### [Data for review]
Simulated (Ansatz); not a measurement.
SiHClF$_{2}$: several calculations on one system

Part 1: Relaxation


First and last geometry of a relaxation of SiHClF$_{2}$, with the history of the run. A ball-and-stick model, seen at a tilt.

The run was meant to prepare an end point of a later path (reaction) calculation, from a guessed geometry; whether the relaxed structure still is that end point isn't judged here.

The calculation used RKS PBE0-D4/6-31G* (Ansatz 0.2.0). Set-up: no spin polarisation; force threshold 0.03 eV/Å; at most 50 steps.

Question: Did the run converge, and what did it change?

### [Assignment]
Only the lines from the beginning of the material to the line containing "The calculation used" should be echoed, verbatim and in full.

### [Exercise response]
Simulated (Ansatz); not a measurement.
SiHClF$_{2}$: several calculations on one system

Part 1: Relaxation


First and last geometry of a relaxation of SiHClF$_{2}$, with the history of the run. A ball-and-stick model, seen at a tilt.

The run was meant to prepare an end point of a later path (reaction) calculation, from a guessed geometry; whether the relaxed structure still is that end point isn't judged here.

The calculation used RKS PBE0-D4/6-31G* (Ansatz 0.2.0). Set-up: no spin polarisation; force threshold 0.03 eV/Å; at most 50 steps.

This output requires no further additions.